Source data
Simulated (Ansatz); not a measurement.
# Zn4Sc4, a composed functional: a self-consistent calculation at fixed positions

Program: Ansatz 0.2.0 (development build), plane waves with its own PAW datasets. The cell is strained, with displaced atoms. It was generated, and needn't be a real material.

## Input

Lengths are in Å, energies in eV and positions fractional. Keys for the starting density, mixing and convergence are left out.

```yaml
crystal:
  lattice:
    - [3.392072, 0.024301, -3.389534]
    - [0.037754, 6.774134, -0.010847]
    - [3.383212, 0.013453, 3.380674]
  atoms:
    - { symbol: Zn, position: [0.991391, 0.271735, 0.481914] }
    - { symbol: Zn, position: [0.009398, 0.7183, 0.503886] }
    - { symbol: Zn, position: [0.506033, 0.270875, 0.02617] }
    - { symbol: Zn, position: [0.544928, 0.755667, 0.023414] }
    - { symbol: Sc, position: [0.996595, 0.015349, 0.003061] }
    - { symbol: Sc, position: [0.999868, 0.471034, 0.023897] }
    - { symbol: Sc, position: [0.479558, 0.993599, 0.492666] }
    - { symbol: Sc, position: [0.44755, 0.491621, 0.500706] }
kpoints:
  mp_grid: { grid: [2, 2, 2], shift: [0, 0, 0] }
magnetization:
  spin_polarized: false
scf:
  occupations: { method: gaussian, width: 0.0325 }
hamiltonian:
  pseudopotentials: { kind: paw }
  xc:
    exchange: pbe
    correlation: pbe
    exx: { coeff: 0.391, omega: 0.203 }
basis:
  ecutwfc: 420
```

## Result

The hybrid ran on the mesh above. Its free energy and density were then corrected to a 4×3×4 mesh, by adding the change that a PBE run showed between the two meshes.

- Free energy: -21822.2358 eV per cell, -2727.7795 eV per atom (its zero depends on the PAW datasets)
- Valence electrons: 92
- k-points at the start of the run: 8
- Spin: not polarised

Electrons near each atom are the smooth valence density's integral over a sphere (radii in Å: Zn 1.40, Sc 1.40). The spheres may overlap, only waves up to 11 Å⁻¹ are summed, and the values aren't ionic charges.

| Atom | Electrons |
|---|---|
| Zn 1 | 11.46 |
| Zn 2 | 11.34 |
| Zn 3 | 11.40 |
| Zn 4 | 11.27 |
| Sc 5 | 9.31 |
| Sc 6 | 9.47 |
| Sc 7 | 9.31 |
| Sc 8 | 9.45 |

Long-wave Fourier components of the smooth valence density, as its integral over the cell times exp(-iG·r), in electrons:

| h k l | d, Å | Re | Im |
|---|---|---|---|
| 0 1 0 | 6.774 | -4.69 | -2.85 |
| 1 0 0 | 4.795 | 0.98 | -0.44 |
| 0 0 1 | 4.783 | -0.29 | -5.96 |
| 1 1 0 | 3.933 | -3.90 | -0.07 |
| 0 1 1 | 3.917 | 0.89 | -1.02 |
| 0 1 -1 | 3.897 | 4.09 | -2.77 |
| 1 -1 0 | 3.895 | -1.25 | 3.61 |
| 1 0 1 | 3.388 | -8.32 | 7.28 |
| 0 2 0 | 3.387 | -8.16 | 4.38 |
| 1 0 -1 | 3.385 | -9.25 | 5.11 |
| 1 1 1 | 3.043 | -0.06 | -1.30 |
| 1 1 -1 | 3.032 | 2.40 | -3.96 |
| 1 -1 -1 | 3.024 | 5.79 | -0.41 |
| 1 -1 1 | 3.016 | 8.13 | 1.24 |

Assignment
In the listing above, locate the line containing "3 | 11.40 |" and the line containing "5.79 | -0.41 |". Transcribe those two lines and everything between them, exactly as written.

Worked solution
| Zn 3 | 11.40 |
| Zn 4 | 11.27 |
| Sc 5 | 9.31 |
| Sc 6 | 9.47 |
| Sc 7 | 9.31 |
| Sc 8 | 9.45 |

Long-wave Fourier components of the smooth valence density, as its integral over the cell times exp(-iG·r), in electrons:

| h k l | d, Å | Re | Im |
|---|---|---|---|
| 0 1 0 | 6.774 | -4.69 | -2.85 |
| 1 0 0 | 4.795 | 0.98 | -0.44 |
| 0 0 1 | 4.783 | -0.29 | -5.96 |
| 1 1 0 | 3.933 | -3.90 | -0.07 |
| 0 1 1 | 3.917 | 0.89 | -1.02 |
| 0 1 -1 | 3.897 | 4.09 | -2.77 |
| 1 -1 0 | 3.895 | -1.25 | 3.61 |
| 1 0 1 | 3.388 | -8.32 | 7.28 |
| 0 2 0 | 3.387 | -8.16 | 4.38 |
| 1 0 -1 | 3.385 | -9.25 | 5.11 |
| 1 1 1 | 3.043 | -0.06 | -1.30 |
| 1 1 -1 | 3.032 | 2.40 | -3.96 |
| 1 -1 -1 | 3.024 | 5.79 | -0.41 |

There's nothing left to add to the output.